_Work task_
A faithful transcription of all the records is required.

_Supplied data_
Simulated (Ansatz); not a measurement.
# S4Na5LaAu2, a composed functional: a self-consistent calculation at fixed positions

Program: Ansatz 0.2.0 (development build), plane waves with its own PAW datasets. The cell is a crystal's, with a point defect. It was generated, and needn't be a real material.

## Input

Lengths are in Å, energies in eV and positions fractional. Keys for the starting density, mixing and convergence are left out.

_Answer area_
Simulated (Ansatz); not a measurement.
# S4Na5LaAu2, a composed functional: a self-consistent calculation at fixed positions

Program: Ansatz 0.2.0 (development build), plane waves with its own PAW datasets. The cell is a crystal's, with a point defect. It was generated, and needn't be a real material.

## Input

Lengths are in Å, energies in eV and positions fractional. Keys for the starting density, mixing and convergence are left out.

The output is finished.